In the material below, transcribe every line from the first through the line holding "The runs are", exactly, and stop after that line.

Record excerpts –
-- Opening Marker --

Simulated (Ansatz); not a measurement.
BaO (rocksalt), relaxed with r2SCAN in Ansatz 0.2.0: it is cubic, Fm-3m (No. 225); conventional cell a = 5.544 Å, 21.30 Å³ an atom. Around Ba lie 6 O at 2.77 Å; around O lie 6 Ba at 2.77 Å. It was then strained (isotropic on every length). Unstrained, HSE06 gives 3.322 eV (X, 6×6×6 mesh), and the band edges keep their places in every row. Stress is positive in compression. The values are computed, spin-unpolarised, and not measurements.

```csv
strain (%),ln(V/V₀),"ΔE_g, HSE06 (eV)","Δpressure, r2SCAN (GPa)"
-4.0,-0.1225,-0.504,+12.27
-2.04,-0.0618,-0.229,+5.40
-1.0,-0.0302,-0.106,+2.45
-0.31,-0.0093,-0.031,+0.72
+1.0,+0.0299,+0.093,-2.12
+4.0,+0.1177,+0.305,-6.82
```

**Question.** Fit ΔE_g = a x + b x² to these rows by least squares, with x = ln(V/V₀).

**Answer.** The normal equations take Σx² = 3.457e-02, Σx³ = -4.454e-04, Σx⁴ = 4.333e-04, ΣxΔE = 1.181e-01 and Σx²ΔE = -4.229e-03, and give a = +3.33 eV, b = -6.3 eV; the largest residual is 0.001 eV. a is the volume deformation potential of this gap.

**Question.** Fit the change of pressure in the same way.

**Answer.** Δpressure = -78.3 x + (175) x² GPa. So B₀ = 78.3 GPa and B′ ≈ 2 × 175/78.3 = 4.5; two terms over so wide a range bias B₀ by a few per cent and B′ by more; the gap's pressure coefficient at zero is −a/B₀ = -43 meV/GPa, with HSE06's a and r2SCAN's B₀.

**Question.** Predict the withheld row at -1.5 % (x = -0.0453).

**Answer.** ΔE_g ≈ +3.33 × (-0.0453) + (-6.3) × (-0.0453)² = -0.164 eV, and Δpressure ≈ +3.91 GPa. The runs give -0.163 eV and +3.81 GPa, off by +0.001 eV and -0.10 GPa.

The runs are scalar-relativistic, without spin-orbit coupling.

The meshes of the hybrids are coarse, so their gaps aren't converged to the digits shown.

-- Closing Marker --

Task output –
Simulated (Ansatz); not a measurement.
BaO (rocksalt), relaxed with r2SCAN in Ansatz 0.2.0: it is cubic, Fm-3m (No. 225); conventional cell a = 5.544 Å, 21.30 Å³ an atom. Around Ba lie 6 O at 2.77 Å; around O lie 6 Ba at 2.77 Å. It was then strained (isotropic on every length). Unstrained, HSE06 gives 3.322 eV (X, 6×6×6 mesh), and the band edges keep their places in every row. Stress is positive in compression. The values are computed, spin-unpolarised, and not measurements.

```csv
strain (%),ln(V/V₀),"ΔE_g, HSE06 (eV)","Δpressure, r2SCAN (GPa)"
-4.0,-0.1225,-0.504,+12.27
-2.04,-0.0618,-0.229,+5.40
-1.0,-0.0302,-0.106,+2.45
-0.31,-0.0093,-0.031,+0.72
+1.0,+0.0299,+0.093,-2.12
+4.0,+0.1177,+0.305,-6.82
```

**Question.** Fit ΔE_g = a x + b x² to these rows by least squares, with x = ln(V/V₀).

**Answer.** The normal equations take Σx² = 3.457e-02, Σx³ = -4.454e-04, Σx⁴ = 4.333e-04, ΣxΔE = 1.181e-01 and Σx²ΔE = -4.229e-03, and give a = +3.33 eV, b = -6.3 eV; the largest residual is 0.001 eV. a is the volume deformation potential of this gap.

**Question.** Fit the change of pressure in the same way.

**Answer.** Δpressure = -78.3 x + (175) x² GPa. So B₀ = 78.3 GPa and B′ ≈ 2 × 175/78.3 = 4.5; two terms over so wide a range bias B₀ by a few per cent and B′ by more; the gap's pressure coefficient at zero is −a/B₀ = -43 meV/GPa, with HSE06's a and r2SCAN's B₀.

**Question.** Predict the withheld row at -1.5 % (x = -0.0453).

**Answer.** ΔE_g ≈ +3.33 × (-0.0453) + (-6.3) × (-0.0453)² = -0.164 eV, and Δpressure ≈ +3.91 GPa. The runs give -0.163 eV and +3.81 GPa, off by +0.001 eV and -0.10 GPa.

The runs are scalar-relativistic, without spin-orbit coupling.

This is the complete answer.